REQUIREMENT:
In full and word for word, return the listing that follows.

GIVEN INFORMATION:
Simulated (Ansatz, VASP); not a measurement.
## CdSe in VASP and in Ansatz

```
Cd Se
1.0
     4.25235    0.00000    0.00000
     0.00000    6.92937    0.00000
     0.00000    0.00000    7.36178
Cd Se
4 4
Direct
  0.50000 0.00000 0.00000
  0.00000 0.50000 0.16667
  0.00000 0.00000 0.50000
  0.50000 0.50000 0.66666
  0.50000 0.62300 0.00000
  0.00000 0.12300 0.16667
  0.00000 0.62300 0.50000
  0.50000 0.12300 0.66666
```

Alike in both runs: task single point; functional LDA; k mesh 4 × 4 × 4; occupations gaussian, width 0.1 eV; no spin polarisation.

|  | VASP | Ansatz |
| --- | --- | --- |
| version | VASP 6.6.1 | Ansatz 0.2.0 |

SOLUTION:
Simulated (Ansatz, VASP); not a measurement.
## CdSe in VASP and in Ansatz

```
Cd Se
1.0
     4.25235    0.00000    0.00000
     0.00000    6.92937    0.00000
     0.00000    0.00000    7.36178
Cd Se
4 4
Direct
  0.50000 0.00000 0.00000
  0.00000 0.50000 0.16667
  0.00000 0.00000 0.50000
  0.50000 0.50000 0.66666
  0.50000 0.62300 0.00000
  0.00000 0.12300 0.16667
  0.00000 0.62300 0.50000
  0.50000 0.12300 0.66666
```

Alike in both runs: task single point; functional LDA; k mesh 4 × 4 × 4; occupations gaussian, width 0.1 eV; no spin polarisation.

|  | VASP | Ansatz |
| --- | --- | --- |
| version | VASP 6.6.1 | Ansatz 0.2.0 |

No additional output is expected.